(INFORMATION begins)

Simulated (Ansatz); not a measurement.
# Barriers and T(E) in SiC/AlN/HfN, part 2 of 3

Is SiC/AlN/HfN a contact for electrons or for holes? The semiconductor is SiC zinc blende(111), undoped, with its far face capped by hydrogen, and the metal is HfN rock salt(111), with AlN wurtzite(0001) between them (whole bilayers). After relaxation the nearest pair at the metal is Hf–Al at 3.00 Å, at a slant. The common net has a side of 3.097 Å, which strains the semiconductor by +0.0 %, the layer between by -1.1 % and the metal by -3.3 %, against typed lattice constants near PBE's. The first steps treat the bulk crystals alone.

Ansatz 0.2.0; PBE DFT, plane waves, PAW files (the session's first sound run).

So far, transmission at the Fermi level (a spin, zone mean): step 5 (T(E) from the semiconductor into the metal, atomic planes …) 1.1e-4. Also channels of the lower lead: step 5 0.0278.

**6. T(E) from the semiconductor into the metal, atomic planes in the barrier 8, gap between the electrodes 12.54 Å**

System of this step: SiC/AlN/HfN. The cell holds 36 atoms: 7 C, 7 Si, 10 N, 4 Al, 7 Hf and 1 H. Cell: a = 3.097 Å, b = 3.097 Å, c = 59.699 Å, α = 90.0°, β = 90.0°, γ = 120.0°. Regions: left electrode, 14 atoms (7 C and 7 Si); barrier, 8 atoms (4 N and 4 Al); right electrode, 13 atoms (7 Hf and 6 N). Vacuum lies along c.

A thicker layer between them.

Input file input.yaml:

(INFORMATION ends)

The reply should hold only the lines from the first line of the listing above through the line with "A thicker layer between them.", each copied exactly.

▶ [WRITTEN RESPONSE]
Simulated (Ansatz); not a measurement.
# Barriers and T(E) in SiC/AlN/HfN, part 2 of 3

Is SiC/AlN/HfN a contact for electrons or for holes? The semiconductor is SiC zinc blende(111), undoped, with its far face capped by hydrogen, and the metal is HfN rock salt(111), with AlN wurtzite(0001) between them (whole bilayers). After relaxation the nearest pair at the metal is Hf–Al at 3.00 Å, at a slant. The common net has a side of 3.097 Å, which strains the semiconductor by +0.0 %, the layer between by -1.1 % and the metal by -3.3 %, against typed lattice constants near PBE's. The first steps treat the bulk crystals alone.

Ansatz 0.2.0; PBE DFT, plane waves, PAW files (the session's first sound run).

So far, transmission at the Fermi level (a spin, zone mean): step 5 (T(E) from the semiconductor into the metal, atomic planes …) 1.1e-4. Also channels of the lower lead: step 5 0.0278.

**6. T(E) from the semiconductor into the metal, atomic planes in the barrier 8, gap between the electrodes 12.54 Å**

System of this step: SiC/AlN/HfN. The cell holds 36 atoms: 7 C, 7 Si, 10 N, 4 Al, 7 Hf and 1 H. Cell: a = 3.097 Å, b = 3.097 Å, c = 59.699 Å, α = 90.0°, β = 90.0°, γ = 120.0°. Regions: left electrode, 14 atoms (7 C and 7 Si); barrier, 8 atoms (4 N and 4 Al); right electrode, 13 atoms (7 Hf and 6 N). Vacuum lies along c.

A thicker layer between them.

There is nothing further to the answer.